Work order —
Once the line containing "7.45 | -0.39 |" is found in the records below, return it and each following line exactly, up to and including the line containing "12.7 | 1.23 |", and nothing else.

═══ Dataset excerpts

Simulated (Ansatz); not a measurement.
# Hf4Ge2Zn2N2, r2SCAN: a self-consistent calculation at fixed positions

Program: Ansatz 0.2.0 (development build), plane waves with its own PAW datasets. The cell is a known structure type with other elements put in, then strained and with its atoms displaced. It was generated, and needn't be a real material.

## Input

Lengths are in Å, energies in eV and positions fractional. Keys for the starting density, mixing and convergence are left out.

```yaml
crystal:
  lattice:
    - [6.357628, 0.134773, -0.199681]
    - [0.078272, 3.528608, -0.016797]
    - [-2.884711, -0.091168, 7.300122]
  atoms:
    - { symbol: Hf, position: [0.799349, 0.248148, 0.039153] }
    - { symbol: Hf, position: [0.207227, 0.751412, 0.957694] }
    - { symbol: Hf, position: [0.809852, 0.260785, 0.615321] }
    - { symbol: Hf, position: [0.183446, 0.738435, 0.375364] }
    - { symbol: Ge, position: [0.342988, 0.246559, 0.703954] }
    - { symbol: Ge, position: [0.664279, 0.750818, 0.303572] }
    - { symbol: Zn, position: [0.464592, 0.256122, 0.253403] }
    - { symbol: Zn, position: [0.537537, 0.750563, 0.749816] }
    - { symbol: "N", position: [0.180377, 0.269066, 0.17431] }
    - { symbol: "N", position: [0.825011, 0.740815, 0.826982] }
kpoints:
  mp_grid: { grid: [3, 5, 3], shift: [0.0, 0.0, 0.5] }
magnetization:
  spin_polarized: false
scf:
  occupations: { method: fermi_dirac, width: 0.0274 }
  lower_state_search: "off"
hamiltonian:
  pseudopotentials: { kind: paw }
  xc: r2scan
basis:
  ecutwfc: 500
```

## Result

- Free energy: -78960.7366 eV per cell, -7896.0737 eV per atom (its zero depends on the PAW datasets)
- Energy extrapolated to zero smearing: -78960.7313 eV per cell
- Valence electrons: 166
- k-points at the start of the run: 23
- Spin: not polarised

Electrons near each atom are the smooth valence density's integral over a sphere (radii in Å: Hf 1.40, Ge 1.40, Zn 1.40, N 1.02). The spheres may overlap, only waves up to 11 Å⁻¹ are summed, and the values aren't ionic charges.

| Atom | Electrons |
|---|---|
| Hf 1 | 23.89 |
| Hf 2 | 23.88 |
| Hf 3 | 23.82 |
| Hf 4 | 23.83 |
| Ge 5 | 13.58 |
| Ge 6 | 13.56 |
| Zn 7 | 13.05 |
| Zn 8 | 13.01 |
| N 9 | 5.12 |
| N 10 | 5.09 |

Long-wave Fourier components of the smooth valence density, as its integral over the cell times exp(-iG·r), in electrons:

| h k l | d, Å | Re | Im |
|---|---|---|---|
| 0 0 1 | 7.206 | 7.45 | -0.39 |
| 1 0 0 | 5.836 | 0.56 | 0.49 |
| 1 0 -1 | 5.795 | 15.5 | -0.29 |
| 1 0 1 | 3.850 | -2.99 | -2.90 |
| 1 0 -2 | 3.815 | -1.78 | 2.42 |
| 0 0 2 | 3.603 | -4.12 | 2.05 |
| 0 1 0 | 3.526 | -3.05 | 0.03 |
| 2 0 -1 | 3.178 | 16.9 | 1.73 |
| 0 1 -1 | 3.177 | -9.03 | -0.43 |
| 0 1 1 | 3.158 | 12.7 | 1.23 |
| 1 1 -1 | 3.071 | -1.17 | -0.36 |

══════

Exercise solution —
| 0 0 1 | 7.206 | 7.45 | -0.39 |
| 1 0 0 | 5.836 | 0.56 | 0.49 |
| 1 0 -1 | 5.795 | 15.5 | -0.29 |
| 1 0 1 | 3.850 | -2.99 | -2.90 |
| 1 0 -2 | 3.815 | -1.78 | 2.42 |
| 0 0 2 | 3.603 | -4.12 | 2.05 |
| 0 1 0 | 3.526 | -3.05 | 0.03 |
| 2 0 -1 | 3.178 | 16.9 | 1.73 |
| 0 1 -1 | 3.177 | -9.03 | -0.43 |
| 0 1 1 | 3.158 | 12.7 | 1.23 |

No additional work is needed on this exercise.